Extracted material -
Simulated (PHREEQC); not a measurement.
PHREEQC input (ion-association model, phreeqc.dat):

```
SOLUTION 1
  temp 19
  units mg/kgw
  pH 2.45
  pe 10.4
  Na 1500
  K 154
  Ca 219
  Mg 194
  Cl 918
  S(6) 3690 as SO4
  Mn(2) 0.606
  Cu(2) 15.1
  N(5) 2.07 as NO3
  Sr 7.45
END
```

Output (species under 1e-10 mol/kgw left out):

Activity - Output all of the data again. Match it exactly.

Exercise answer -
Simulated (PHREEQC); not a measurement.
PHREEQC input (ion-association model, phreeqc.dat):

```
SOLUTION 1
  temp 19
  units mg/kgw
  pH 2.45
  pe 10.4
  Na 1500
  K 154
  Ca 219
  Mg 194
  Cl 918
  S(6) 3690 as SO4
  Mn(2) 0.606
  Cu(2) 15.1
  N(5) 2.07 as NO3
  Sr 7.45
END
```

Output (species under 1e-10 mol/kgw left out):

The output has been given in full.